## Work item
Please write out exactly the lines of the data below from the line holding "Computed with DFT" through the line holding "Task: Write the", and leave out the rest.

## Stored data
********

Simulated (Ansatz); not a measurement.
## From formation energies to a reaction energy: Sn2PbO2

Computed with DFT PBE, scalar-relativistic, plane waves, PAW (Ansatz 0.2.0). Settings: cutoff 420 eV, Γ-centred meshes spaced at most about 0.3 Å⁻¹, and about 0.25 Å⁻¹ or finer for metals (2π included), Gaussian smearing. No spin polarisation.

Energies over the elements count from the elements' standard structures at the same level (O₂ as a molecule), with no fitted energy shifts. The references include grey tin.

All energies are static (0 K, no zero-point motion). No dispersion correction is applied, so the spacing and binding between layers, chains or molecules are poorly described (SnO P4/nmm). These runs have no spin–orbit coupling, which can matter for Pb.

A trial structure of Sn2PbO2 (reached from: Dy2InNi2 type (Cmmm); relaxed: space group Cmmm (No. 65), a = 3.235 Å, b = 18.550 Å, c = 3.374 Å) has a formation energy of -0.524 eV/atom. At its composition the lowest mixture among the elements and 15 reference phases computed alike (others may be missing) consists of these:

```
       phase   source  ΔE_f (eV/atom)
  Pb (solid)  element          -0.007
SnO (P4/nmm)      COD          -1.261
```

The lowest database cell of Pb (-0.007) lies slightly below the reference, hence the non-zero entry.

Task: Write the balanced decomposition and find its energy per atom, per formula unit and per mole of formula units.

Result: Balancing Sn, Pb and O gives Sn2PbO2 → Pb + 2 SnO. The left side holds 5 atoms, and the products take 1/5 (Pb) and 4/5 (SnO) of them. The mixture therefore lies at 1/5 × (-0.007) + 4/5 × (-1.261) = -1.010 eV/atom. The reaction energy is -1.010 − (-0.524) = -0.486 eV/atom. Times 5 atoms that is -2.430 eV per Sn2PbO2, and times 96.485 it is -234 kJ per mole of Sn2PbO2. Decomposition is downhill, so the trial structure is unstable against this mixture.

********

## Exercise solution
Computed with DFT PBE, scalar-relativistic, plane waves, PAW (Ansatz 0.2.0). Settings: cutoff 420 eV, Γ-centred meshes spaced at most about 0.3 Å⁻¹, and about 0.25 Å⁻¹ or finer for metals (2π included), Gaussian smearing. No spin polarisation.

Energies over the elements count from the elements' standard structures at the same level (O₂ as a molecule), with no fitted energy shifts. The references include grey tin.

All energies are static (0 K, no zero-point motion). No dispersion correction is applied, so the spacing and binding between layers, chains or molecules are poorly described (SnO P4/nmm). These runs have no spin–orbit coupling, which can matter for Pb.

A trial structure of Sn2PbO2 (reached from: Dy2InNi2 type (Cmmm); relaxed: space group Cmmm (No. 65), a = 3.235 Å, b = 18.550 Å, c = 3.374 Å) has a formation energy of -0.524 eV/atom. At its composition the lowest mixture among the elements and 15 reference phases computed alike (others may be missing) consists of these:

```
       phase   source  ΔE_f (eV/atom)
  Pb (solid)  element          -0.007
SnO (P4/nmm)      COD          -1.261
```

The lowest database cell of Pb (-0.007) lies slightly below the reference, hence the non-zero entry.

Task: Write the balanced decomposition and find its energy per atom, per formula unit and per mole of formula units.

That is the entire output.